» **ACTION ITEM**:
Each record should be set down again so that it matches the original exactly.

=== Section Start ===

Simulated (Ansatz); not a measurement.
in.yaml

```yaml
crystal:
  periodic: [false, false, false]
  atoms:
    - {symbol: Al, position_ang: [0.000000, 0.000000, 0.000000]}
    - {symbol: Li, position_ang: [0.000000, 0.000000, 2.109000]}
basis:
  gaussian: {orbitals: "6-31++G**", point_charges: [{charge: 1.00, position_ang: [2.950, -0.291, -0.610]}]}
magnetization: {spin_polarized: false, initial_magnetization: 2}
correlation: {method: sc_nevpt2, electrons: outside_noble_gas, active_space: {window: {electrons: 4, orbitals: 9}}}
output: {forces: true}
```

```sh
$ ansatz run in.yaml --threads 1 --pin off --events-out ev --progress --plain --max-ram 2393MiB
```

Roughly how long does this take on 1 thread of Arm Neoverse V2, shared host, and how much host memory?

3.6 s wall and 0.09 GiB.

=== Section End ===

» **TASK RESULT**:
Simulated (Ansatz); not a measurement.
in.yaml

```yaml
crystal:
  periodic: [false, false, false]
  atoms:
    - {symbol: Al, position_ang: [0.000000, 0.000000, 0.000000]}
    - {symbol: Li, position_ang: [0.000000, 0.000000, 2.109000]}
basis:
  gaussian: {orbitals: "6-31++G**", point_charges: [{charge: 1.00, position_ang: [2.950, -0.291, -0.610]}]}
magnetization: {spin_polarized: false, initial_magnetization: 2}
correlation: {method: sc_nevpt2, electrons: outside_noble_gas, active_space: {window: {electrons: 4, orbitals: 9}}}
output: {forces: true}
```

```sh
$ ansatz run in.yaml --threads 1 --pin off --events-out ev --progress --plain --max-ram 2393MiB
```

Roughly how long does this take on 1 thread of Arm Neoverse V2, shared host, and how much host memory?

3.6 s wall and 0.09 GiB.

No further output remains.